Your answer is the lines below, exactly, from the one that contains "Starting moments were lost in some runs." through the one that contains "(1) What is", both included.

********************

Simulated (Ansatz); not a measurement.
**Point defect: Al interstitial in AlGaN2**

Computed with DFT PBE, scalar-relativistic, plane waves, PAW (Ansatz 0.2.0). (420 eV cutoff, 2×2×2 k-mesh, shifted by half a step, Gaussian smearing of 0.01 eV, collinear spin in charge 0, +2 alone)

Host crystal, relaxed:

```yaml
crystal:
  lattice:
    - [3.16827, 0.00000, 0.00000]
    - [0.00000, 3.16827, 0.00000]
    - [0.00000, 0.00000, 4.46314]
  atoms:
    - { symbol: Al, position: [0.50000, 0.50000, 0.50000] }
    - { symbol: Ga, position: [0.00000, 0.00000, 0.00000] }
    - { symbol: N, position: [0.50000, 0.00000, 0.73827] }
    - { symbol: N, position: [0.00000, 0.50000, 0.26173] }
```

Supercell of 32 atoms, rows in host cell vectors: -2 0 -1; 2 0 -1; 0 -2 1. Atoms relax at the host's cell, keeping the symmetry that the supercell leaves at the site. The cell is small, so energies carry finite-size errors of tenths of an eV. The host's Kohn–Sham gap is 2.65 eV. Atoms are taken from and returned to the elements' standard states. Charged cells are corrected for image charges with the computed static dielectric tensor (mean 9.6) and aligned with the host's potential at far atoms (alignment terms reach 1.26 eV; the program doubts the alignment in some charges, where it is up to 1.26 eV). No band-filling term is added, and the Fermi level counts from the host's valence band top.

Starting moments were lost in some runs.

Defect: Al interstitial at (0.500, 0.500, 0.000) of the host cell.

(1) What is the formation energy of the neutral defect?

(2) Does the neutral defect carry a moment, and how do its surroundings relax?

********************

Task solution:
Starting moments were lost in some runs.

Defect: Al interstitial at (0.500, 0.500, 0.000) of the host cell.

(1) What is the formation energy of the neutral defect?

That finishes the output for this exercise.